● ● ●

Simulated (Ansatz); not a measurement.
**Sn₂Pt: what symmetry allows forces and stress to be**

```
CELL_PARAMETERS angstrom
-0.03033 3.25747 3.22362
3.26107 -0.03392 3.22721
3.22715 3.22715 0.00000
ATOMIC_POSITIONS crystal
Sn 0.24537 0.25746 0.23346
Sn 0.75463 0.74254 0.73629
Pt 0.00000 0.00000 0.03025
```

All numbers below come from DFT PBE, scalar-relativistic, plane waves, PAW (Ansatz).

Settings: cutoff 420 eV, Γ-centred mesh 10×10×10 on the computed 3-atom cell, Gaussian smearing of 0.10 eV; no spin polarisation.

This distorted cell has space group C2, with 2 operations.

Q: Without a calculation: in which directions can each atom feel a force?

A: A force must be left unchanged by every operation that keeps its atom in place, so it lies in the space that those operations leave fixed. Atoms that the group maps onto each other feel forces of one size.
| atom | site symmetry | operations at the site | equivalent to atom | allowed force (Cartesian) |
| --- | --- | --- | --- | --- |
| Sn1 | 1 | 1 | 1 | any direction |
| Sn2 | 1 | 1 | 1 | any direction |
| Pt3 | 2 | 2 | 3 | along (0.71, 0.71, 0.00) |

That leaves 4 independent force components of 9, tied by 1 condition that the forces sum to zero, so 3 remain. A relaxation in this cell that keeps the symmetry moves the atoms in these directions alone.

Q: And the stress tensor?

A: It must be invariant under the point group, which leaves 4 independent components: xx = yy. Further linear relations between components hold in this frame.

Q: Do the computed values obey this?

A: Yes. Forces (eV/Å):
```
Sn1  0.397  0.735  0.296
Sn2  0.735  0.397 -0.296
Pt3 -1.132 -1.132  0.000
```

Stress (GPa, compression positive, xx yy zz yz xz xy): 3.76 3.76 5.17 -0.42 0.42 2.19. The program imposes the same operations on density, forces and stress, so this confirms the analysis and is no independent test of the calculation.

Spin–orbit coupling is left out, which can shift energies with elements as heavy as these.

● ● ●

=== Work item ===
Repeat only what lies between the first line of the data and the line containing "0.71, 0.00) |", both of those lines included, exactly as it stands.

=== Answer box ===
Simulated (Ansatz); not a measurement.
**Sn₂Pt: what symmetry allows forces and stress to be**

```
CELL_PARAMETERS angstrom
-0.03033 3.25747 3.22362
3.26107 -0.03392 3.22721
3.22715 3.22715 0.00000
ATOMIC_POSITIONS crystal
Sn 0.24537 0.25746 0.23346
Sn 0.75463 0.74254 0.73629
Pt 0.00000 0.00000 0.03025
```

All numbers below come from DFT PBE, scalar-relativistic, plane waves, PAW (Ansatz).

Settings: cutoff 420 eV, Γ-centred mesh 10×10×10 on the computed 3-atom cell, Gaussian smearing of 0.10 eV; no spin polarisation.

This distorted cell has space group C2, with 2 operations.

Q: Without a calculation: in which directions can each atom feel a force?

A: A force must be left unchanged by every operation that keeps its atom in place, so it lies in the space that those operations leave fixed. Atoms that the group maps onto each other feel forces of one size.
| atom | site symmetry | operations at the site | equivalent to atom | allowed force (Cartesian) |
| --- | --- | --- | --- | --- |
| Sn1 | 1 | 1 | 1 | any direction |
| Sn2 | 1 | 1 | 1 | any direction |
| Pt3 | 2 | 2 | 3 | along (0.71, 0.71, 0.00) |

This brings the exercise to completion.